Given records:
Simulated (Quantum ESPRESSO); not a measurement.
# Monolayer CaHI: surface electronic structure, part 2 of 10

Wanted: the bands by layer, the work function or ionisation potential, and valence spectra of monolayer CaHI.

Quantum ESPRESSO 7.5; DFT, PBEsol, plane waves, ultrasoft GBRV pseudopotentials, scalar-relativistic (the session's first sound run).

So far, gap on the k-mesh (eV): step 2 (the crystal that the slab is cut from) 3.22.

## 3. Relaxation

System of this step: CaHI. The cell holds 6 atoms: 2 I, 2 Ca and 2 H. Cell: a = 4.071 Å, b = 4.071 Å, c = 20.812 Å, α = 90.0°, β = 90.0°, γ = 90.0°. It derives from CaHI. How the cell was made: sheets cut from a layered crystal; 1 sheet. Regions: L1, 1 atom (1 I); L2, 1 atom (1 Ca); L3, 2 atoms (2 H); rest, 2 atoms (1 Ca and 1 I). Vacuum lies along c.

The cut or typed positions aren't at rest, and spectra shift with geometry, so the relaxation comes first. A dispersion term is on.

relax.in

Requirement: Output all of the material, please, exactly as it stands.

Task response:
Simulated (Quantum ESPRESSO); not a measurement.
# Monolayer CaHI: surface electronic structure, part 2 of 10

Wanted: the bands by layer, the work function or ionisation potential, and valence spectra of monolayer CaHI.

Quantum ESPRESSO 7.5; DFT, PBEsol, plane waves, ultrasoft GBRV pseudopotentials, scalar-relativistic (the session's first sound run).

So far, gap on the k-mesh (eV): step 2 (the crystal that the slab is cut from) 3.22.

## 3. Relaxation

System of this step: CaHI. The cell holds 6 atoms: 2 I, 2 Ca and 2 H. Cell: a = 4.071 Å, b = 4.071 Å, c = 20.812 Å, α = 90.0°, β = 90.0°, γ = 90.0°. It derives from CaHI. How the cell was made: sheets cut from a layered crystal; 1 sheet. Regions: L1, 1 atom (1 I); L2, 1 atom (1 Ca); L3, 2 atoms (2 H); rest, 2 atoms (1 Ca and 1 I). Vacuum lies along c.

The cut or typed positions aren't at rest, and spectra shift with geometry, so the relaxation comes first. A dispersion term is on.

relax.in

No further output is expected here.